Extracted entries:
☆ ☆ ☆

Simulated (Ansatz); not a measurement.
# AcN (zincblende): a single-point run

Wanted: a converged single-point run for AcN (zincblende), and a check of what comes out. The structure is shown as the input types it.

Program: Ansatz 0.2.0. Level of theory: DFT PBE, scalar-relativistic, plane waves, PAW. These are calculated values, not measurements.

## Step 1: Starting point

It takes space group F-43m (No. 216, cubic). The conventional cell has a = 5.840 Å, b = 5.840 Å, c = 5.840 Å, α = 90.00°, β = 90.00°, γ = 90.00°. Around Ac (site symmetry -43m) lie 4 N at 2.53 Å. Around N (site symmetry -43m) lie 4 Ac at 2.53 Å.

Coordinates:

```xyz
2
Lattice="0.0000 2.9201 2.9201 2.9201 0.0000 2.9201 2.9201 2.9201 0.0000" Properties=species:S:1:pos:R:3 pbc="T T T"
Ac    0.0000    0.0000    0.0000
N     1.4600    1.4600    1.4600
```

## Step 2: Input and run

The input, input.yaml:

☆ ☆ ☆

Activity:
Please write the full listing out again, exactly.

Your response:
Simulated (Ansatz); not a measurement.
# AcN (zincblende): a single-point run

Wanted: a converged single-point run for AcN (zincblende), and a check of what comes out. The structure is shown as the input types it.

Program: Ansatz 0.2.0. Level of theory: DFT PBE, scalar-relativistic, plane waves, PAW. These are calculated values, not measurements.

## Step 1: Starting point

It takes space group F-43m (No. 216, cubic). The conventional cell has a = 5.840 Å, b = 5.840 Å, c = 5.840 Å, α = 90.00°, β = 90.00°, γ = 90.00°. Around Ac (site symmetry -43m) lie 4 N at 2.53 Å. Around N (site symmetry -43m) lie 4 Ac at 2.53 Å.

Coordinates:

```xyz
2
Lattice="0.0000 2.9201 2.9201 2.9201 0.0000 2.9201 2.9201 2.9201 0.0000" Properties=species:S:1:pos:R:3 pbc="T T T"
Ac    0.0000    0.0000    0.0000
N     1.4600    1.4600    1.4600
```

## Step 2: Input and run

The input, input.yaml:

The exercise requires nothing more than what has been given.